START DATA SECTION

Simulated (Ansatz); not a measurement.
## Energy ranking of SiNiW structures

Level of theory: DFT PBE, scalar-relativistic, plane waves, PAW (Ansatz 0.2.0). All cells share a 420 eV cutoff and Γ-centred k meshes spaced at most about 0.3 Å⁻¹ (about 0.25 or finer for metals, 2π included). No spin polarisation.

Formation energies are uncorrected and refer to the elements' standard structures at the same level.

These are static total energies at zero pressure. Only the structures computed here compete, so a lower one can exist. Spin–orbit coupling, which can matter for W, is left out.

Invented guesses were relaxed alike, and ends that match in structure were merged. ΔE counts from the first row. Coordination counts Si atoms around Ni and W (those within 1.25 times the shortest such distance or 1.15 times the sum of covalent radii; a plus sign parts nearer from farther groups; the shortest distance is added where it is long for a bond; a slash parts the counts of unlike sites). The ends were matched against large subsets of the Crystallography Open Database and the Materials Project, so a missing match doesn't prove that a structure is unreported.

END DATA SECTION

Print out the listing in full, exactly as it appears.

→ EXERCISE OUTPUT
Simulated (Ansatz); not a measurement.
## Energy ranking of SiNiW structures

Level of theory: DFT PBE, scalar-relativistic, plane waves, PAW (Ansatz 0.2.0). All cells share a 420 eV cutoff and Γ-centred k meshes spaced at most about 0.3 Å⁻¹ (about 0.25 or finer for metals, 2π included). No spin polarisation.

Formation energies are uncorrected and refer to the elements' standard structures at the same level.

These are static total energies at zero pressure. Only the structures computed here compete, so a lower one can exist. Spin–orbit coupling, which can matter for W, is left out.

Invented guesses were relaxed alike, and ends that match in structure were merged. ΔE counts from the first row. Coordination counts Si atoms around Ni and W (those within 1.25 times the shortest such distance or 1.15 times the sum of covalent radii; a plus sign parts nearer from farther groups; the shortest distance is added where it is long for a bond; a slash parts the counts of unlike sites). The ends were matched against large subsets of the Crystallography Open Database and the Materials Project, so a missing match doesn't prove that a structure is unreported.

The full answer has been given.